§ **Work task**: With both ends included, transcribe exactly the records below from their first line to the line that contains "The workflow started".

§ **Data excerpts**:
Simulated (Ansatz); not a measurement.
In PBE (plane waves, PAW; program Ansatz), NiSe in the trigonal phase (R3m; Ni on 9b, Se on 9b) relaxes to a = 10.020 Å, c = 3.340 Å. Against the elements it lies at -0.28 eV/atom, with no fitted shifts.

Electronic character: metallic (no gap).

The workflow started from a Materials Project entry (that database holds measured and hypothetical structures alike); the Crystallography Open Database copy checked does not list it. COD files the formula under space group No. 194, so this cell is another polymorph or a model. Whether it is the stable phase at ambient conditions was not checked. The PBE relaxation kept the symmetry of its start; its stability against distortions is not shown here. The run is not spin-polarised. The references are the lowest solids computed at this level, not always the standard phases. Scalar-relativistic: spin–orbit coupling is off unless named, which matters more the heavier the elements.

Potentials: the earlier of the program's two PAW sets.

§ **Worked solution**:
Simulated (Ansatz); not a measurement.
In PBE (plane waves, PAW; program Ansatz), NiSe in the trigonal phase (R3m; Ni on 9b, Se on 9b) relaxes to a = 10.020 Å, c = 3.340 Å. Against the elements it lies at -0.28 eV/atom, with no fitted shifts.

Electronic character: metallic (no gap).

The workflow started from a Materials Project entry (that database holds measured and hypothetical structures alike); the Crystallography Open Database copy checked does not list it. COD files the formula under space group No. 194, so this cell is another polymorph or a model. Whether it is the stable phase at ambient conditions was not checked. The PBE relaxation kept the symmetry of its start; its stability against distortions is not shown here. The run is not spin-polarised. The references are the lowest solids computed at this level, not always the standard phases. Scalar-relativistic: spin–orbit coupling is off unless named, which matters more the heavier the elements.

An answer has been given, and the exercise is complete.